-- WORK ITEM --
Please transcribe exactly, and only, the lines of the data below between the line holding "plane to plane**" and the line holding "The cell differs", inclusive.

--- START ---

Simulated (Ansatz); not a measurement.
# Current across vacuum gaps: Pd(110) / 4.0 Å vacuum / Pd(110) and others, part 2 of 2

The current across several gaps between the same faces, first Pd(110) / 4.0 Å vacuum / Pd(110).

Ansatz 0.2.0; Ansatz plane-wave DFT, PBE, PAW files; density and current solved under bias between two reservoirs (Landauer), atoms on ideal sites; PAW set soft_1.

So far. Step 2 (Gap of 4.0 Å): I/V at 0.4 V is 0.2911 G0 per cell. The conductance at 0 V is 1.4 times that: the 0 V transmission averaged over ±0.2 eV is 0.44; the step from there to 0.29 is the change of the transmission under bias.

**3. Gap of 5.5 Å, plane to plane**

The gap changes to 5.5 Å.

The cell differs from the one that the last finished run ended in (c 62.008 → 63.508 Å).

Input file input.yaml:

--- END ---

-- SOLUTION --
**3. Gap of 5.5 Å, plane to plane**

The gap changes to 5.5 Å.

The cell differs from the one that the last finished run ended in (c 62.008 → 63.508 Å).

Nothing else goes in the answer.